WORK ORDER:
All of the records below should be output exactly.

GIVEN RECORDS:
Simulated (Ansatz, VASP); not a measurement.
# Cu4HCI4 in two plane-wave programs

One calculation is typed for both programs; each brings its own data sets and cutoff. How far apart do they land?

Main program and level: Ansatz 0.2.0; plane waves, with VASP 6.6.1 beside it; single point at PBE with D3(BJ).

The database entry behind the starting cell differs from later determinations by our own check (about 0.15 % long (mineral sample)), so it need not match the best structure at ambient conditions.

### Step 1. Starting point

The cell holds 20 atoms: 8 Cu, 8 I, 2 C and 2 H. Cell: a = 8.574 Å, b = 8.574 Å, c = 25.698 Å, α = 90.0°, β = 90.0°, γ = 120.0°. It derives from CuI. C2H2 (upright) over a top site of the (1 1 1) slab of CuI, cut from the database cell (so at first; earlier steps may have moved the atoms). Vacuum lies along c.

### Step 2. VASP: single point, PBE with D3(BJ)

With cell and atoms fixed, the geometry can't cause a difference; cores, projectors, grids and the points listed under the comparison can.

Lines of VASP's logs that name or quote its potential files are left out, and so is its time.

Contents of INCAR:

TASK OUTPUT:
Simulated (Ansatz, VASP); not a measurement.
# Cu4HCI4 in two plane-wave programs

One calculation is typed for both programs; each brings its own data sets and cutoff. How far apart do they land?

Main program and level: Ansatz 0.2.0; plane waves, with VASP 6.6.1 beside it; single point at PBE with D3(BJ).

The database entry behind the starting cell differs from later determinations by our own check (about 0.15 % long (mineral sample)), so it need not match the best structure at ambient conditions.

### Step 1. Starting point

The cell holds 20 atoms: 8 Cu, 8 I, 2 C and 2 H. Cell: a = 8.574 Å, b = 8.574 Å, c = 25.698 Å, α = 90.0°, β = 90.0°, γ = 120.0°. It derives from CuI. C2H2 (upright) over a top site of the (1 1 1) slab of CuI, cut from the database cell (so at first; earlier steps may have moved the atoms). Vacuum lies along c.

### Step 2. VASP: single point, PBE with D3(BJ)

With cell and atoms fixed, the geometry can't cause a difference; cores, projectors, grids and the points listed under the comparison can.

Lines of VASP's logs that name or quote its potential files are left out, and so is its time.

Contents of INCAR:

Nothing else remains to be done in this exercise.